__WORK TASK__: Only an exact reprint of all the data is acceptable.

• • • • • • •
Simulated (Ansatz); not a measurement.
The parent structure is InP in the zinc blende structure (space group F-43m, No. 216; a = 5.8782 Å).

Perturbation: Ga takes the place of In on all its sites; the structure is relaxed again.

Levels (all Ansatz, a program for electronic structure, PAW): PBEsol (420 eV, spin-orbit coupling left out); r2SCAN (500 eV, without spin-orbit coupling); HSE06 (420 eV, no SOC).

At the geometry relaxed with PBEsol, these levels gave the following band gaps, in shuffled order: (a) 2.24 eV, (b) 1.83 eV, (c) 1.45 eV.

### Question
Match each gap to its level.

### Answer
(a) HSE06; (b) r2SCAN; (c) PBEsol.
• • • • • • •

__RESULT__:
Simulated (Ansatz); not a measurement.
The parent structure is InP in the zinc blende structure (space group F-43m, No. 216; a = 5.8782 Å).

Perturbation: Ga takes the place of In on all its sites; the structure is relaxed again.

Levels (all Ansatz, a program for electronic structure, PAW): PBEsol (420 eV, spin-orbit coupling left out); r2SCAN (500 eV, without spin-orbit coupling); HSE06 (420 eV, no SOC).

At the geometry relaxed with PBEsol, these levels gave the following band gaps, in shuffled order: (a) 2.24 eV, (b) 1.83 eV, (c) 1.45 eV.

### Question
Match each gap to its level.

### Answer
(a) HSE06; (b) r2SCAN; (c) PBEsol.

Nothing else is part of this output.